Below is a listing. Quote from it, exactly, the lines from the one containing "Charge: 1 mol" down to the one containing "Cantera equilibrium calculation", both ends included, and nothing else.

*****

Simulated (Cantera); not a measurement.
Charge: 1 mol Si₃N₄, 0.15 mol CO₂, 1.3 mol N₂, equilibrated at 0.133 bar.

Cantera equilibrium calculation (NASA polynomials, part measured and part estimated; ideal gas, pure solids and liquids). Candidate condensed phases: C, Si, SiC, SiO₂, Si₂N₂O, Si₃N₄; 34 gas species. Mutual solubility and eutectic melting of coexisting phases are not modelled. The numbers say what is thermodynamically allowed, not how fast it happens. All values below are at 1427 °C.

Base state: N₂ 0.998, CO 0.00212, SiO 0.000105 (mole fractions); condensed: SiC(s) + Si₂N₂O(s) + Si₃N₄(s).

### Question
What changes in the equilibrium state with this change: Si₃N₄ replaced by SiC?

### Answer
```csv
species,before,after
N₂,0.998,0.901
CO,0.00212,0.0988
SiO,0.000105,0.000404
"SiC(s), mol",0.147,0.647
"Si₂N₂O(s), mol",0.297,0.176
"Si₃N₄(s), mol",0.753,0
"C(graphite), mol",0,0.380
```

*****

Response area:
Charge: 1 mol Si₃N₄, 0.15 mol CO₂, 1.3 mol N₂, equilibrated at 0.133 bar.

Cantera equilibrium calculation (NASA polynomials, part measured and part estimated; ideal gas, pure solids and liquids). Candidate condensed phases: C, Si, SiC, SiO₂, Si₂N₂O, Si₃N₄; 34 gas species. Mutual solubility and eutectic melting of coexisting phases are not modelled. The numbers say what is thermodynamically allowed, not how fast it happens. All values below are at 1427 °C.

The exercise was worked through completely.